Exercise
Word for word, restate every record.

*** Begin section ***
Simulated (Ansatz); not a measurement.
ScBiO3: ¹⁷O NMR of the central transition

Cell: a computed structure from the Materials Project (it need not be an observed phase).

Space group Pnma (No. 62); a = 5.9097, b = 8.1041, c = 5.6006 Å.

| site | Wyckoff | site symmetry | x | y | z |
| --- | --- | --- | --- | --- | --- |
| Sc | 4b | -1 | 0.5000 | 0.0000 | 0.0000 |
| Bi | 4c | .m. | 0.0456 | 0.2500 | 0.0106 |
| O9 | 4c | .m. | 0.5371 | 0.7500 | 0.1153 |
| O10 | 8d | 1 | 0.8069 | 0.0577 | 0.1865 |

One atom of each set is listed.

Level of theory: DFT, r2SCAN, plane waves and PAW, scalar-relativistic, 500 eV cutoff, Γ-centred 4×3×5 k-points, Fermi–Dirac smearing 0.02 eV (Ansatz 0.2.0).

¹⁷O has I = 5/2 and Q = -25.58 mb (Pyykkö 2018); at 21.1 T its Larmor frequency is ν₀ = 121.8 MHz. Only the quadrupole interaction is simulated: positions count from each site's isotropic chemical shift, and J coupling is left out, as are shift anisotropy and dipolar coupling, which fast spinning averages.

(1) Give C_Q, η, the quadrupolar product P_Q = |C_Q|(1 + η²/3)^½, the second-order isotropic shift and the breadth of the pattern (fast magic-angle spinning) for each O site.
*** End section ***

Expected answer
Simulated (Ansatz); not a measurement.
ScBiO3: ¹⁷O NMR of the central transition

Cell: a computed structure from the Materials Project (it need not be an observed phase).

Space group Pnma (No. 62); a = 5.9097, b = 8.1041, c = 5.6006 Å.

| site | Wyckoff | site symmetry | x | y | z |
| --- | --- | --- | --- | --- | --- |
| Sc | 4b | -1 | 0.5000 | 0.0000 | 0.0000 |
| Bi | 4c | .m. | 0.0456 | 0.2500 | 0.0106 |
| O9 | 4c | .m. | 0.5371 | 0.7500 | 0.1153 |
| O10 | 8d | 1 | 0.8069 | 0.0577 | 0.1865 |

One atom of each set is listed.

Level of theory: DFT, r2SCAN, plane waves and PAW, scalar-relativistic, 500 eV cutoff, Γ-centred 4×3×5 k-points, Fermi–Dirac smearing 0.02 eV (Ansatz 0.2.0).

¹⁷O has I = 5/2 and Q = -25.58 mb (Pyykkö 2018); at 21.1 T its Larmor frequency is ν₀ = 121.8 MHz. Only the quadrupole interaction is simulated: positions count from each site's isotropic chemical shift, and J coupling is left out, as are shift anisotropy and dipolar coupling, which fast spinning averages.

(1) Give C_Q, η, the quadrupolar product P_Q = |C_Q|(1 + η²/3)^½, the second-order isotropic shift and the breadth of the pattern (fast magic-angle spinning) for each O site.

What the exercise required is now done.